- Exercise -
The result should be a verbatim copy of the whole listing.

=-=-=-=-=

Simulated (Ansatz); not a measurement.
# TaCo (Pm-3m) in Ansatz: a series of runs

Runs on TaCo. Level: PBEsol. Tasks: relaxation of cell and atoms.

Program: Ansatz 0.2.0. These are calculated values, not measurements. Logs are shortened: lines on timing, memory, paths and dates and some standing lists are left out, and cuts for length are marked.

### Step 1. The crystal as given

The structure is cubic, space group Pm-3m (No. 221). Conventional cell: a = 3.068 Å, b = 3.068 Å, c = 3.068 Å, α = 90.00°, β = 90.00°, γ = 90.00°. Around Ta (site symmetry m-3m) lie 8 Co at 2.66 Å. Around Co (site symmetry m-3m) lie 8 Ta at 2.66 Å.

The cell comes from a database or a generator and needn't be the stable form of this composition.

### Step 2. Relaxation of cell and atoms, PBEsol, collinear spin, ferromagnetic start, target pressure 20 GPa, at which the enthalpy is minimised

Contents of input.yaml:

=-=-=-=-=

- Response box -
Simulated (Ansatz); not a measurement.
# TaCo (Pm-3m) in Ansatz: a series of runs

Runs on TaCo. Level: PBEsol. Tasks: relaxation of cell and atoms.

Program: Ansatz 0.2.0. These are calculated values, not measurements. Logs are shortened: lines on timing, memory, paths and dates and some standing lists are left out, and cuts for length are marked.

### Step 1. The crystal as given

The structure is cubic, space group Pm-3m (No. 221). Conventional cell: a = 3.068 Å, b = 3.068 Å, c = 3.068 Å, α = 90.00°, β = 90.00°, γ = 90.00°. Around Ta (site symmetry m-3m) lie 8 Co at 2.66 Å. Around Co (site symmetry m-3m) lie 8 Ta at 2.66 Å.

The cell comes from a database or a generator and needn't be the stable form of this composition.

### Step 2. Relaxation of cell and atoms, PBEsol, collinear spin, ferromagnetic start, target pressure 20 GPa, at which the enthalpy is minimised

Contents of input.yaml:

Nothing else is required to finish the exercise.